* _Activity_:
Write out exactly the lines of the entries below from the one holding "width 0.1 eV" to the one holding "One way to write", inclusive, and leave out all other lines.

* _Given records_:
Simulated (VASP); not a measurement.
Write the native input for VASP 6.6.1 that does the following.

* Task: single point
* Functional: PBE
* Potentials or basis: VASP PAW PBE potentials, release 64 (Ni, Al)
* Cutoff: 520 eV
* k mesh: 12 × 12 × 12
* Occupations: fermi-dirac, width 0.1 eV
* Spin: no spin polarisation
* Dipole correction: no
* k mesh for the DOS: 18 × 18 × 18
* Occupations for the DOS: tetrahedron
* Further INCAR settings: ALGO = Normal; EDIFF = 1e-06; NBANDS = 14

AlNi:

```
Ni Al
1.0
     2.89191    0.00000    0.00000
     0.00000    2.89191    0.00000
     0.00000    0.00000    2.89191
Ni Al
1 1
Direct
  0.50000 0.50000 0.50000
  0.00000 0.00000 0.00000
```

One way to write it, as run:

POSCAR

* _Response box_:
* Occupations: fermi-dirac, width 0.1 eV
* Spin: no spin polarisation
* Dipole correction: no
* k mesh for the DOS: 18 × 18 × 18
* Occupations for the DOS: tetrahedron
* Further INCAR settings: ALGO = Normal; EDIFF = 1e-06; NBANDS = 14

AlNi:

```
Ni Al
1.0
     2.89191    0.00000    0.00000
     0.00000    2.89191    0.00000
     0.00000    0.00000    2.89191
Ni Al
1 1
Direct
  0.50000 0.50000 0.50000
  0.00000 0.00000 0.00000
```

One way to write it, as run:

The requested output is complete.